***
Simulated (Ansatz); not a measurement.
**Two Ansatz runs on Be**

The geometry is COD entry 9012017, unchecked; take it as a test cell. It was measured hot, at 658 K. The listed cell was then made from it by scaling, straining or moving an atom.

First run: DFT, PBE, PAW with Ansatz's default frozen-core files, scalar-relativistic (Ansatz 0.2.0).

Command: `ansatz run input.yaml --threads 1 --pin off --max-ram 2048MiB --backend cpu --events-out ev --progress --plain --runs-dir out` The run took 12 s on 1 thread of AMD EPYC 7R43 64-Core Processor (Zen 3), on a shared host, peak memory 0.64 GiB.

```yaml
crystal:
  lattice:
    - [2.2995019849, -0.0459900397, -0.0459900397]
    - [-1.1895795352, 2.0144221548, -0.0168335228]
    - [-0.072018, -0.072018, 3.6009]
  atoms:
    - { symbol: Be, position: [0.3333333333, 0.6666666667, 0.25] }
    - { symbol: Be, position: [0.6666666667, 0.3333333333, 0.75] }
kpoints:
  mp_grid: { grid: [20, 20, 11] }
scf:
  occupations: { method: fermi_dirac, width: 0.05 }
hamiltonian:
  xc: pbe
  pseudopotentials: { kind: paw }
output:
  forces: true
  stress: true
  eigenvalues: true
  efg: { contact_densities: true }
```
***

• **WORK TASK**
Taking the listing above as the source, transcribe only the lines starting at the line with "The geometry is" and going through the line with "First run: DFT, PBE, PAW", unaltered and with both ends included.

• **TASK OUTPUT**
The geometry is COD entry 9012017, unchecked; take it as a test cell. It was measured hot, at 658 K. The listed cell was then made from it by scaling, straining or moving an atom.

First run: DFT, PBE, PAW with Ansatz's default frozen-core files, scalar-relativistic (Ansatz 0.2.0).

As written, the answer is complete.